TASK ITEM
Restate word for word the entries below, starting with the line with "Ansatz PAW |" and continuing through the line with "cell | 42 | 66 |". Include both of those lines and no others.

RECORD SET
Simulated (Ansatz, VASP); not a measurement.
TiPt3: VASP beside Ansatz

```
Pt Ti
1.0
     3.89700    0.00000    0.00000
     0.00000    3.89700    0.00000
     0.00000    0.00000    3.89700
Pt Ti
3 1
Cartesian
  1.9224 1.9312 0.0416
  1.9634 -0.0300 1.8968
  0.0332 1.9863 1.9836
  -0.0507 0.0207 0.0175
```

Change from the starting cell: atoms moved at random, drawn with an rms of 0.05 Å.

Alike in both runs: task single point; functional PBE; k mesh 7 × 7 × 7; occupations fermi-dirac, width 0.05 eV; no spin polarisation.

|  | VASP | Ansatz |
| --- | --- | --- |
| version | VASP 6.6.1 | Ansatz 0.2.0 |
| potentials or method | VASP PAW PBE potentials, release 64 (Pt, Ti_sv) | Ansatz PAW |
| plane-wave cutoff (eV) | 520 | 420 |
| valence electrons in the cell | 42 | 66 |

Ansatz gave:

EXERCISE OUTPUT
| potentials or method | VASP PAW PBE potentials, release 64 (Pt, Ti_sv) | Ansatz PAW |
| plane-wave cutoff (eV) | 520 | 420 |
| valence electrons in the cell | 42 | 66 |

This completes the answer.